» **Activity**
Top to bottom, give the entries again exactly as written.

[Opening Supplied data section]

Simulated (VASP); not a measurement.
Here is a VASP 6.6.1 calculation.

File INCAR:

[Closing Supplied data section]

» **Result**
Simulated (VASP); not a measurement.
Here is a VASP 6.6.1 calculation.

File INCAR:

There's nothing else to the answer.